- **Work instruction**
Starting at the first line of the data below, write out each line exactly until you reach the line containing "0.47 0.63 |", and include that line too.

- **Extracted material**
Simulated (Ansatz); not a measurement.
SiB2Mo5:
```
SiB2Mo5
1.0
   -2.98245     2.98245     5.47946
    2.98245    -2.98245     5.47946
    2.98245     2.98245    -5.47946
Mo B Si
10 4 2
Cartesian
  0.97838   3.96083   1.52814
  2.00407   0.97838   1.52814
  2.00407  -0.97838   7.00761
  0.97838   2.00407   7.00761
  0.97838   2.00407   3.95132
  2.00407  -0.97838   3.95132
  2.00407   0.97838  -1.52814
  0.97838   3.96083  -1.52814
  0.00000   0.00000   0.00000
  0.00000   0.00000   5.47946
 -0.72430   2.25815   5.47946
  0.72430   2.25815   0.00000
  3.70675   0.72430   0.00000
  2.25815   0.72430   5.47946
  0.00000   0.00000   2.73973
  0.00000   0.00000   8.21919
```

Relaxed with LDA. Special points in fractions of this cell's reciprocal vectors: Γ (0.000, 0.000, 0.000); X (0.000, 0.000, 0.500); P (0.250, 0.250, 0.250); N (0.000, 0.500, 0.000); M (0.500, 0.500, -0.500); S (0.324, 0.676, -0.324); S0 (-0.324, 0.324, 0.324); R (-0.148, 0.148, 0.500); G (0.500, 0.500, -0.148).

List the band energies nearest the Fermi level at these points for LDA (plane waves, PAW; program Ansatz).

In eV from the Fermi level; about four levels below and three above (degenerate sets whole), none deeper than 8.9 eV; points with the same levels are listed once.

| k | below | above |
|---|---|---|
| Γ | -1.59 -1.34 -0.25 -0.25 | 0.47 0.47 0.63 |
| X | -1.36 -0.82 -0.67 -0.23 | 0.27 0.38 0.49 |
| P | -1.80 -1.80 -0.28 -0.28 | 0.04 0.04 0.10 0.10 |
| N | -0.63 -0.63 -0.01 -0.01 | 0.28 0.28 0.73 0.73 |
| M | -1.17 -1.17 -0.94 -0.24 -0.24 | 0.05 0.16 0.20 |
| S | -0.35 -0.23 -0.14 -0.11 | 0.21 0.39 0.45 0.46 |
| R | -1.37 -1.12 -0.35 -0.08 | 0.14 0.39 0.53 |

- **Exercise response**
Simulated (Ansatz); not a measurement.
SiB2Mo5:
```
SiB2Mo5
1.0
   -2.98245     2.98245     5.47946
    2.98245    -2.98245     5.47946
    2.98245     2.98245    -5.47946
Mo B Si
10 4 2
Cartesian
  0.97838   3.96083   1.52814
  2.00407   0.97838   1.52814
  2.00407  -0.97838   7.00761
  0.97838   2.00407   7.00761
  0.97838   2.00407   3.95132
  2.00407  -0.97838   3.95132
  2.00407   0.97838  -1.52814
  0.97838   3.96083  -1.52814
  0.00000   0.00000   0.00000
  0.00000   0.00000   5.47946
 -0.72430   2.25815   5.47946
  0.72430   2.25815   0.00000
  3.70675   0.72430   0.00000
  2.25815   0.72430   5.47946
  0.00000   0.00000   2.73973
  0.00000   0.00000   8.21919
```

Relaxed with LDA. Special points in fractions of this cell's reciprocal vectors: Γ (0.000, 0.000, 0.000); X (0.000, 0.000, 0.500); P (0.250, 0.250, 0.250); N (0.000, 0.500, 0.000); M (0.500, 0.500, -0.500); S (0.324, 0.676, -0.324); S0 (-0.324, 0.324, 0.324); R (-0.148, 0.148, 0.500); G (0.500, 0.500, -0.148).

List the band energies nearest the Fermi level at these points for LDA (plane waves, PAW; program Ansatz).

In eV from the Fermi level; about four levels below and three above (degenerate sets whole), none deeper than 8.9 eV; points with the same levels are listed once.

| k | below | above |
|---|---|---|
| Γ | -1.59 -1.34 -0.25 -0.25 | 0.47 0.47 0.63 |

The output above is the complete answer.